• **Task item**: Every record below should appear in your answer, copied exactly.

━━━━━ Material shown
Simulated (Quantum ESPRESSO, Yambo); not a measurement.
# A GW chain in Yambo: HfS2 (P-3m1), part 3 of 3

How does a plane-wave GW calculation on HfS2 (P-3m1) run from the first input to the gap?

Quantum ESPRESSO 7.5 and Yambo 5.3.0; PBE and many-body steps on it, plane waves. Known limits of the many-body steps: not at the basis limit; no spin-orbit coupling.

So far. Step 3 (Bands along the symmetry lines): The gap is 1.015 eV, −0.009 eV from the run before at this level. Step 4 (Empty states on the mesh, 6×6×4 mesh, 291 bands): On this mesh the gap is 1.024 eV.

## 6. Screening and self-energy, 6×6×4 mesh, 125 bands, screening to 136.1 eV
━━━━━━━━━━

• **Written solution**:
Simulated (Quantum ESPRESSO, Yambo); not a measurement.
# A GW chain in Yambo: HfS2 (P-3m1), part 3 of 3

How does a plane-wave GW calculation on HfS2 (P-3m1) run from the first input to the gap?

Quantum ESPRESSO 7.5 and Yambo 5.3.0; PBE and many-body steps on it, plane waves. Known limits of the many-body steps: not at the basis limit; no spin-orbit coupling.

So far. Step 3 (Bands along the symmetry lines): The gap is 1.015 eV, −0.009 eV from the run before at this level. Step 4 (Empty states on the mesh, 6×6×4 mesh, 291 bands): On this mesh the gap is 1.024 eV.

## 6. Screening and self-energy, 6×6×4 mesh, 125 bands, screening to 136.1 eV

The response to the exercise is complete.